[Opening ENTRIES PROVIDED section]
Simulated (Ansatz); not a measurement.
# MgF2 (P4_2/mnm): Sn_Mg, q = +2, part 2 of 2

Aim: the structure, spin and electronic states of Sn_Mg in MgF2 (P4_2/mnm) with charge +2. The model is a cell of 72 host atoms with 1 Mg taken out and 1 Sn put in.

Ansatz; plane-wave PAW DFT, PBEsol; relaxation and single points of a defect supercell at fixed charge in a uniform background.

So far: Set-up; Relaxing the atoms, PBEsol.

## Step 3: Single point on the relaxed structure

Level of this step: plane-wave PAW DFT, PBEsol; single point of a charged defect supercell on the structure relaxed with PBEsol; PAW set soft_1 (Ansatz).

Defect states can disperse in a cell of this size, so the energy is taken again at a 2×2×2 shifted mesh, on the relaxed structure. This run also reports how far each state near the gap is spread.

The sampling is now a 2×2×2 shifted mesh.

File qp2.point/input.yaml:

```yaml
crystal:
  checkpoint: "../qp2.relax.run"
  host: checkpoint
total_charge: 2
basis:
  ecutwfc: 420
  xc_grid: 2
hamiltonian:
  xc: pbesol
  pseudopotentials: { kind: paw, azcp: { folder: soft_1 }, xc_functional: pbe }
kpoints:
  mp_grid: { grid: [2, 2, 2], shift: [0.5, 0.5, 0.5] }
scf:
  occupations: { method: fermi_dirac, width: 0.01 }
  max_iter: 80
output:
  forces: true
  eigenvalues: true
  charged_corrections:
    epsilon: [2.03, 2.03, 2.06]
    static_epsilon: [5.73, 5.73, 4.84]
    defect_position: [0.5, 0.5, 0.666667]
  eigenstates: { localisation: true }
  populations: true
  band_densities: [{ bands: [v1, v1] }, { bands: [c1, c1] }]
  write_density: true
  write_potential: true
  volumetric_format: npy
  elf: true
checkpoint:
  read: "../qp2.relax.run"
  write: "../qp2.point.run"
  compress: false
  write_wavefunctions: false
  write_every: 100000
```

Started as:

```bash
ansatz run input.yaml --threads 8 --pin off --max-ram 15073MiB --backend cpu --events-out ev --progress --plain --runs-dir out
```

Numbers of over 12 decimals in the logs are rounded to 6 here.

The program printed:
[Closing ENTRIES PROVIDED section]

REQUIREMENT: Set down the lines above as they stand, starting with the first line and ending with the line that contains "The sampling is now a 2×2×2 shifted mesh.".

TASK OUTPUT:
Simulated (Ansatz); not a measurement.
# MgF2 (P4_2/mnm): Sn_Mg, q = +2, part 2 of 2

Aim: the structure, spin and electronic states of Sn_Mg in MgF2 (P4_2/mnm) with charge +2. The model is a cell of 72 host atoms with 1 Mg taken out and 1 Sn put in.

Ansatz; plane-wave PAW DFT, PBEsol; relaxation and single points of a defect supercell at fixed charge in a uniform background.

So far: Set-up; Relaxing the atoms, PBEsol.

## Step 3: Single point on the relaxed structure

Level of this step: plane-wave PAW DFT, PBEsol; single point of a charged defect supercell on the structure relaxed with PBEsol; PAW set soft_1 (Ansatz).

Defect states can disperse in a cell of this size, so the energy is taken again at a 2×2×2 shifted mesh, on the relaxed structure. This run also reports how far each state near the gap is spread.

The sampling is now a 2×2×2 shifted mesh.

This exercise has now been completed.